§ WORK ITEM: Exactly as they stand, write out all of the entries again.

☆ ☆ ☆ ☆ ☆

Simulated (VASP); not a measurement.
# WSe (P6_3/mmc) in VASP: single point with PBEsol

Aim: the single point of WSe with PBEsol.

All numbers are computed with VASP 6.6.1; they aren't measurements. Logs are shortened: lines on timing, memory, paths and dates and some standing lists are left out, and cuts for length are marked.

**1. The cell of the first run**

☆ ☆ ☆ ☆ ☆

§ YOUR RESPONSE:
Simulated (VASP); not a measurement.
# WSe (P6_3/mmc) in VASP: single point with PBEsol

Aim: the single point of WSe with PBEsol.

All numbers are computed with VASP 6.6.1; they aren't measurements. Logs are shortened: lines on timing, memory, paths and dates and some standing lists are left out, and cuts for length are marked.

**1. The cell of the first run**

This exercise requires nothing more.